*Data listing*.
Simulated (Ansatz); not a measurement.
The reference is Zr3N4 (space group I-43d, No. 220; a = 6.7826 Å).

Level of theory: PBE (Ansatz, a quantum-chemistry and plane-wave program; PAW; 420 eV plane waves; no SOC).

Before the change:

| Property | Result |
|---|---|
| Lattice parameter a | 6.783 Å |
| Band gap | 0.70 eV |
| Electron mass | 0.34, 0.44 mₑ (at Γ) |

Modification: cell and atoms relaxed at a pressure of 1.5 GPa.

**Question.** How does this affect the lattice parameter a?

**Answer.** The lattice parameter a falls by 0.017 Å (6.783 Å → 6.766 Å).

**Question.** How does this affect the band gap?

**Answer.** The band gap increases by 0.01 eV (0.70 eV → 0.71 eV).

*Work request*. Copy the records above exactly.

*Task answer*.
Simulated (Ansatz); not a measurement.
The reference is Zr3N4 (space group I-43d, No. 220; a = 6.7826 Å).

Level of theory: PBE (Ansatz, a quantum-chemistry and plane-wave program; PAW; 420 eV plane waves; no SOC).

Before the change:

| Property | Result |
|---|---|
| Lattice parameter a | 6.783 Å |
| Band gap | 0.70 eV |
| Electron mass | 0.34, 0.44 mₑ (at Γ) |

Modification: cell and atoms relaxed at a pressure of 1.5 GPa.

**Question.** How does this affect the lattice parameter a?

**Answer.** The lattice parameter a falls by 0.017 Å (6.783 Å → 6.766 Å).

**Question.** How does this affect the band gap?

**Answer.** The band gap increases by 0.01 eV (0.70 eV → 0.71 eV).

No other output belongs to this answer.